### [WORK ITEM]
Reproduce the entries exactly. Omit none of them.

'''

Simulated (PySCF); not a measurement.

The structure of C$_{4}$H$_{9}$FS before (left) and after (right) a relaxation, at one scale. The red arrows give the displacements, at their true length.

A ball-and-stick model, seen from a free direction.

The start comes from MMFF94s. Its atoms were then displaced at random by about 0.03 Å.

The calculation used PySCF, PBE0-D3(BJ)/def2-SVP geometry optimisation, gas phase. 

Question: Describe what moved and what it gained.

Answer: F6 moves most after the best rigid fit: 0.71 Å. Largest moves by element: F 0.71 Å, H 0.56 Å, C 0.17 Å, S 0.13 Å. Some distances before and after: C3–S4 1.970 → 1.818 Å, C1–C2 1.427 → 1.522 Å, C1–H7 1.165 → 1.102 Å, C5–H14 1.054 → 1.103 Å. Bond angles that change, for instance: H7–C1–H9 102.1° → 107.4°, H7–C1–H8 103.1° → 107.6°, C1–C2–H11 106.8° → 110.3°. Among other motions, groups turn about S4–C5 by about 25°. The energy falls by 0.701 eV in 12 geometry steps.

'''

### [WRITTEN SOLUTION]
Simulated (PySCF); not a measurement.

The structure of C$_{4}$H$_{9}$FS before (left) and after (right) a relaxation, at one scale. The red arrows give the displacements, at their true length.

A ball-and-stick model, seen from a free direction.

The start comes from MMFF94s. Its atoms were then displaced at random by about 0.03 Å.

The calculation used PySCF, PBE0-D3(BJ)/def2-SVP geometry optimisation, gas phase. 

Question: Describe what moved and what it gained.

Answer: F6 moves most after the best rigid fit: 0.71 Å. Largest moves by element: F 0.71 Å, H 0.56 Å, C 0.17 Å, S 0.13 Å. Some distances before and after: C3–S4 1.970 → 1.818 Å, C1–C2 1.427 → 1.522 Å, C1–H7 1.165 → 1.102 Å, C5–H14 1.054 → 1.103 Å. Bond angles that change, for instance: H7–C1–H9 102.1° → 107.4°, H7–C1–H8 103.1° → 107.6°, C1–C2–H11 106.8° → 110.3°. Among other motions, groups turn about S4–C5 by about 25°. The energy falls by 0.701 eV in 12 geometry steps.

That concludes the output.